>>>

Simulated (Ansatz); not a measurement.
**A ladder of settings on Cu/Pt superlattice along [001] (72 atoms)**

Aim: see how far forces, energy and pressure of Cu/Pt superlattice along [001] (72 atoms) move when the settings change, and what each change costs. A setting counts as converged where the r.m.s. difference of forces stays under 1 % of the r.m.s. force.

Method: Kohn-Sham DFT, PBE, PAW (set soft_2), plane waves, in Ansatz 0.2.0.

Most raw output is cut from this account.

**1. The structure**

<<<

ASSIGNED TASK: In full and without alteration, repeat the records.

RESPONSE BOX:
Simulated (Ansatz); not a measurement.
**A ladder of settings on Cu/Pt superlattice along [001] (72 atoms)**

Aim: see how far forces, energy and pressure of Cu/Pt superlattice along [001] (72 atoms) move when the settings change, and what each change costs. A setting counts as converged where the r.m.s. difference of forces stays under 1 % of the r.m.s. force.

Method: Kohn-Sham DFT, PBE, PAW (set soft_2), plane waves, in Ansatz 0.2.0.

Most raw output is cut from this account.

**1. The structure**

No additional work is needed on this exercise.